[Information given]
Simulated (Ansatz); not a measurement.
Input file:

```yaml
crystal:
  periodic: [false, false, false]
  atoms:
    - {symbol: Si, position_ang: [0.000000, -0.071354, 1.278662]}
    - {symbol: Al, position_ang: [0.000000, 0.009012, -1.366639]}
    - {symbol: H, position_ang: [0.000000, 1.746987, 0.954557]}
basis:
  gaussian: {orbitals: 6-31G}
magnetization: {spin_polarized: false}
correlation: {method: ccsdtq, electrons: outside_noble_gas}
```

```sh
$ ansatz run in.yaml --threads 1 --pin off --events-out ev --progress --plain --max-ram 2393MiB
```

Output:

[Assignment] Your task is to repeat every entry above exactly.

[Task output]
Simulated (Ansatz); not a measurement.
Input file:

```yaml
crystal:
  periodic: [false, false, false]
  atoms:
    - {symbol: Si, position_ang: [0.000000, -0.071354, 1.278662]}
    - {symbol: Al, position_ang: [0.000000, 0.009012, -1.366639]}
    - {symbol: H, position_ang: [0.000000, 1.746987, 0.954557]}
basis:
  gaussian: {orbitals: 6-31G}
magnetization: {spin_polarized: false}
correlation: {method: ccsdtq, electrons: outside_noble_gas}
```

```sh
$ ansatz run in.yaml --threads 1 --pin off --events-out ev --progress --plain --max-ram 2393MiB
```

Output:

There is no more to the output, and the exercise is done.